ACTIVITY ->
What are the lines of the listing below, word for word, from the first down to the one that contains "Aim: the single"?

- Opening Delimiter -

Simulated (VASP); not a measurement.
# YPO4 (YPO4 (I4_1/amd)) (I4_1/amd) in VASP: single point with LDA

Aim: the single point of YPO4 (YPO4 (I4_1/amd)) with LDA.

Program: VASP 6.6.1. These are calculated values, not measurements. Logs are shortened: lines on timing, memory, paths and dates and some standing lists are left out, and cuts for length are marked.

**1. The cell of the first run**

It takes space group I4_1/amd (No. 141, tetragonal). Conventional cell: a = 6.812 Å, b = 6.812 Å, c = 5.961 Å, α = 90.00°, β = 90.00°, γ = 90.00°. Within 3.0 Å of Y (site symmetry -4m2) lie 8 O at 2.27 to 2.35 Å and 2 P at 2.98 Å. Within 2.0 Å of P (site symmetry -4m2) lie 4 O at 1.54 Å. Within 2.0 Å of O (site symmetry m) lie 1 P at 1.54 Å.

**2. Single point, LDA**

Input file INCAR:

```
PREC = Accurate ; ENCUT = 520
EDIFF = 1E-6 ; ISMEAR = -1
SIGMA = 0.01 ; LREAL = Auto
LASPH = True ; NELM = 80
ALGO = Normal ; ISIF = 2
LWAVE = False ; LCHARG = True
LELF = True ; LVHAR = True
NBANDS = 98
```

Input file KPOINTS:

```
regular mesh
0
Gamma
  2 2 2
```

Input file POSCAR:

- Closing Delimiter -

ANSWER SECTION ->
Simulated (VASP); not a measurement.
# YPO4 (YPO4 (I4_1/amd)) (I4_1/amd) in VASP: single point with LDA

Aim: the single point of YPO4 (YPO4 (I4_1/amd)) with LDA.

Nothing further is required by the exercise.